---------- STORED DATA
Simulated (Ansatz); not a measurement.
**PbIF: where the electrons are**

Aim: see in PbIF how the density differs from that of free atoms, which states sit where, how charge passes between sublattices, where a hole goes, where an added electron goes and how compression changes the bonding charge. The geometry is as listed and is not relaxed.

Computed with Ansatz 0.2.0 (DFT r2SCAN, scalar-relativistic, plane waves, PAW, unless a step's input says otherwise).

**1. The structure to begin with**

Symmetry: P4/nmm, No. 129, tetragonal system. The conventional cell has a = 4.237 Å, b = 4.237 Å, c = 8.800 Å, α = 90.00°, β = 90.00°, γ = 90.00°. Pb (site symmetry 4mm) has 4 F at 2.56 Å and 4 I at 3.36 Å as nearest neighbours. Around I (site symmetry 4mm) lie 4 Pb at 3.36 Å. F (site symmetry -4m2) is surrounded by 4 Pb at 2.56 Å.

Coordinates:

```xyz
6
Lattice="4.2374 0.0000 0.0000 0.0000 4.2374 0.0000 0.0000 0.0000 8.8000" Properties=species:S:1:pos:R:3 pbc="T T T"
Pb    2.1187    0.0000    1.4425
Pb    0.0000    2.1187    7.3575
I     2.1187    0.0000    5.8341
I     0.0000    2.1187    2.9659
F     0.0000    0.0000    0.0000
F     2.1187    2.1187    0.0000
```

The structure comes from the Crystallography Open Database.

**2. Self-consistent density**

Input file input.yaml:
--------------------

> [TASK ITEM] All lines above should be output verbatim.

> [ANSWER BOX]
Simulated (Ansatz); not a measurement.
**PbIF: where the electrons are**

Aim: see in PbIF how the density differs from that of free atoms, which states sit where, how charge passes between sublattices, where a hole goes, where an added electron goes and how compression changes the bonding charge. The geometry is as listed and is not relaxed.

Computed with Ansatz 0.2.0 (DFT r2SCAN, scalar-relativistic, plane waves, PAW, unless a step's input says otherwise).

**1. The structure to begin with**

Symmetry: P4/nmm, No. 129, tetragonal system. The conventional cell has a = 4.237 Å, b = 4.237 Å, c = 8.800 Å, α = 90.00°, β = 90.00°, γ = 90.00°. Pb (site symmetry 4mm) has 4 F at 2.56 Å and 4 I at 3.36 Å as nearest neighbours. Around I (site symmetry 4mm) lie 4 Pb at 3.36 Å. F (site symmetry -4m2) is surrounded by 4 Pb at 2.56 Å.

Coordinates:

```xyz
6
Lattice="4.2374 0.0000 0.0000 0.0000 4.2374 0.0000 0.0000 0.0000 8.8000" Properties=species:S:1:pos:R:3 pbc="T T T"
Pb    2.1187    0.0000    1.4425
Pb    0.0000    2.1187    7.3575
I     2.1187    0.0000    5.8341
I     0.0000    2.1187    2.9659
F     0.0000    0.0000    0.0000
F     2.1187    2.1187    0.0000
```

The structure comes from the Crystallography Open Database.

**2. Self-consistent density**

Input file input.yaml:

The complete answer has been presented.